= = =
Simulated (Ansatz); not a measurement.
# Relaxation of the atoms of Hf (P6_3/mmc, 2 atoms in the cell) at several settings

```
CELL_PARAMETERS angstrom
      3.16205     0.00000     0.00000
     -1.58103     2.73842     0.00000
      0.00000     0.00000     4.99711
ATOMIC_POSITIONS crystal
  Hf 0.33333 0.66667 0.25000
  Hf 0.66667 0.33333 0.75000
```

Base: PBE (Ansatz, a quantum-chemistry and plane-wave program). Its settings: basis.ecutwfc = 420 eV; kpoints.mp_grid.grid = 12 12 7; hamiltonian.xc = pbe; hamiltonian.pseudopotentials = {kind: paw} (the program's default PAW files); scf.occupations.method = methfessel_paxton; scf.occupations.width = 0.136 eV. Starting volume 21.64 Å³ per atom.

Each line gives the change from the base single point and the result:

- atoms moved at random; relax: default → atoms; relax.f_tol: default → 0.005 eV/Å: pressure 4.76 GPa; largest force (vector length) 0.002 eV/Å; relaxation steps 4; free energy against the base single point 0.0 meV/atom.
= = =

Reproduce the records exactly, keeping every line.

Simulated (Ansatz); not a measurement.
# Relaxation of the atoms of Hf (P6_3/mmc, 2 atoms in the cell) at several settings

```
CELL_PARAMETERS angstrom
      3.16205     0.00000     0.00000
     -1.58103     2.73842     0.00000
      0.00000     0.00000     4.99711
ATOMIC_POSITIONS crystal
  Hf 0.33333 0.66667 0.25000
  Hf 0.66667 0.33333 0.75000
```

Base: PBE (Ansatz, a quantum-chemistry and plane-wave program). Its settings: basis.ecutwfc = 420 eV; kpoints.mp_grid.grid = 12 12 7; hamiltonian.xc = pbe; hamiltonian.pseudopotentials = {kind: paw} (the program's default PAW files); scf.occupations.method = methfessel_paxton; scf.occupations.width = 0.136 eV. Starting volume 21.64 Å³ per atom.

Each line gives the change from the base single point and the result:

- atoms moved at random; relax: default → atoms; relax.f_tol: default → 0.005 eV/Å: pressure 4.76 GPa; largest force (vector length) 0.002 eV/Å; relaxation steps 4; free energy against the base single point 0.0 meV/atom.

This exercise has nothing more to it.